# Extracted records:
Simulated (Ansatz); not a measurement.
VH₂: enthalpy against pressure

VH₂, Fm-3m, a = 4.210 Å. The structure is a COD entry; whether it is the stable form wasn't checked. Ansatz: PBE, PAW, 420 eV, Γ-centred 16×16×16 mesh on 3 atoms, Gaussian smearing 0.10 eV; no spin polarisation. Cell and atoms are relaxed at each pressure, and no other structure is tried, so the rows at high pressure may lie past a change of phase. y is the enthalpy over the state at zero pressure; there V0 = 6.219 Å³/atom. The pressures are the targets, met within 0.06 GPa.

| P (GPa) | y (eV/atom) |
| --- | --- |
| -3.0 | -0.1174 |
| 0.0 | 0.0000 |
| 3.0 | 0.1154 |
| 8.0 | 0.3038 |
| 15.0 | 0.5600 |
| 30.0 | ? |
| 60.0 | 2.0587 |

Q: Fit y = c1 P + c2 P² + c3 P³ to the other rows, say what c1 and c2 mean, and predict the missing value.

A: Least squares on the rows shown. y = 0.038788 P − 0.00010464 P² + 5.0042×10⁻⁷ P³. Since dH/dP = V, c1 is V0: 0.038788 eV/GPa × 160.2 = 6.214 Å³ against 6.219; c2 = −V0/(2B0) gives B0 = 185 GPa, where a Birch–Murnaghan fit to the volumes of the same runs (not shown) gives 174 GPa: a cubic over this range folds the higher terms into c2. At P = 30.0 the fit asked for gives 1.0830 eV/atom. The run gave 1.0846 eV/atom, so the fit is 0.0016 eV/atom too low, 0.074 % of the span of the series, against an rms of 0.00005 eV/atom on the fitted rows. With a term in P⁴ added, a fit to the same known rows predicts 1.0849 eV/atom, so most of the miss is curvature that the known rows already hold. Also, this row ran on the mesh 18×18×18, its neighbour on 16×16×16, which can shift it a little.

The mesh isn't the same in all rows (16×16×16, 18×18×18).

# Activity:
Your task is to retype the entries verbatim, starting with the line that holds "0.0 | 0.0000 |" and stopping after the line that holds "Q: Fit y = c1".

# Response:
| 0.0 | 0.0000 |
| 3.0 | 0.1154 |
| 8.0 | 0.3038 |
| 15.0 | 0.5600 |
| 30.0 | ? |
| 60.0 | 2.0587 |

Q: Fit y = c1 P + c2 P² + c3 P³ to the other rows, say what c1 and c2 mean, and predict the missing value.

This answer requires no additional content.